◇ ◇ ◇ ◇ ◇ ◇ ◇

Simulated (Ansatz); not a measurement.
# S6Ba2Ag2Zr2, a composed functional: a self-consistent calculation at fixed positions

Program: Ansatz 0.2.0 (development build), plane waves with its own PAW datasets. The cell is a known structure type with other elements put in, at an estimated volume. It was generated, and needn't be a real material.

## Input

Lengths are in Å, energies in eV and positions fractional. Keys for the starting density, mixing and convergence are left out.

◇ ◇ ◇ ◇ ◇ ◇ ◇

— Assignment —
All the material above should be copied word for word.

— Response box —
Simulated (Ansatz); not a measurement.
# S6Ba2Ag2Zr2, a composed functional: a self-consistent calculation at fixed positions

Program: Ansatz 0.2.0 (development build), plane waves with its own PAW datasets. The cell is a known structure type with other elements put in, at an estimated volume. It was generated, and needn't be a real material.

## Input

Lengths are in Å, energies in eV and positions fractional. Keys for the starting density, mixing and convergence are left out.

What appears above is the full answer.